▼
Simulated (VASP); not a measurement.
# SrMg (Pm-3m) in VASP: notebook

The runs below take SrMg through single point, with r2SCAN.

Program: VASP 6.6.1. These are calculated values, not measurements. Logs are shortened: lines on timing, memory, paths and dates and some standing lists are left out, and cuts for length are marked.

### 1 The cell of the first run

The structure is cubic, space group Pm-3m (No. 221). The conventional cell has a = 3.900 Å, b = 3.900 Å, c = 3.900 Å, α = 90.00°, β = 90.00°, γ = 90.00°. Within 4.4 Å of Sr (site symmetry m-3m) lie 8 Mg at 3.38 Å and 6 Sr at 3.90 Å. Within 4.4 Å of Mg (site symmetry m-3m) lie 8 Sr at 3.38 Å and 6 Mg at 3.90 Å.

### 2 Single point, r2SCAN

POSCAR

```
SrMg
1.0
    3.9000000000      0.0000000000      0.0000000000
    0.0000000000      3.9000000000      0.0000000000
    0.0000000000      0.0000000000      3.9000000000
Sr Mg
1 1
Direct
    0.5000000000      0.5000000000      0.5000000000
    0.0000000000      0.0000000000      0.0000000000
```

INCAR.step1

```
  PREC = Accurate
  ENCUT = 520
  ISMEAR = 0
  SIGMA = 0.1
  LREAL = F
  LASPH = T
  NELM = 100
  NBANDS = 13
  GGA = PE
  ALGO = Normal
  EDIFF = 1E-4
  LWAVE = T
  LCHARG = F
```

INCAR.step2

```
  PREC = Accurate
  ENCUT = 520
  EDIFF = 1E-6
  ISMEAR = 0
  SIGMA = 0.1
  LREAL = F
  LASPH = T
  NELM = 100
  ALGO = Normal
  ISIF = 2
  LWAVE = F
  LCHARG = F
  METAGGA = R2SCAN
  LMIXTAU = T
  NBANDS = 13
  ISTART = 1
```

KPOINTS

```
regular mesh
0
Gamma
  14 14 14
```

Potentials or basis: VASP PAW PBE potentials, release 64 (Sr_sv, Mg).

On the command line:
▲

* **TASK ITEM**
Exactly the lines above from the one with "### 1 The cell of the first run" to the one with "The structure is", both included, are to be quoted; leave the rest out.

* **ANSWER BOX**
### 1 The cell of the first run

The structure is cubic, space group Pm-3m (No. 221). The conventional cell has a = 3.900 Å, b = 3.900 Å, c = 3.900 Å, α = 90.00°, β = 90.00°, γ = 90.00°. Within 4.4 Å of Sr (site symmetry m-3m) lie 8 Mg at 3.38 Å and 6 Sr at 3.90 Å. Within 4.4 Å of Mg (site symmetry m-3m) lie 8 Sr at 3.38 Å and 6 Mg at 3.90 Å.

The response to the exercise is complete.